Assignment: Print the first line of the data below and every one after it, through the line containing "A single-stage vapour-compression", exactly as written.

Listed entries:
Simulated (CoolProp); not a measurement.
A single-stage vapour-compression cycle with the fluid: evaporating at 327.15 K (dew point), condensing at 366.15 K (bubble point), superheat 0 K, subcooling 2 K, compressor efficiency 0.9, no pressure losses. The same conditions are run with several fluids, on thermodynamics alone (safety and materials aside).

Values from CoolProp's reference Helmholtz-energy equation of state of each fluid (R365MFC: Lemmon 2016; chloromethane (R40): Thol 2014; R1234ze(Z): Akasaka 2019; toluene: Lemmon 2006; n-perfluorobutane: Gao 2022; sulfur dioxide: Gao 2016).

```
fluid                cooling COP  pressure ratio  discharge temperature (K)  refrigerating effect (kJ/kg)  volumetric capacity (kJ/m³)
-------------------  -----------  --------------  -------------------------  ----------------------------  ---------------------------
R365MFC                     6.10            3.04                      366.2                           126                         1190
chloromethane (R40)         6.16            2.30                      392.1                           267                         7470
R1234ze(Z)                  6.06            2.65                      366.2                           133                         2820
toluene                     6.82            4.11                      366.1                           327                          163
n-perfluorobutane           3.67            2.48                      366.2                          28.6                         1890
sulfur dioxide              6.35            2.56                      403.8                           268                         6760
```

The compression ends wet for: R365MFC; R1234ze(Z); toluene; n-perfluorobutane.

Answer space:
Simulated (CoolProp); not a measurement.
A single-stage vapour-compression cycle with the fluid: evaporating at 327.15 K (dew point), condensing at 366.15 K (bubble point), superheat 0 K, subcooling 2 K, compressor efficiency 0.9, no pressure losses. The same conditions are run with several fluids, on thermodynamics alone (safety and materials aside).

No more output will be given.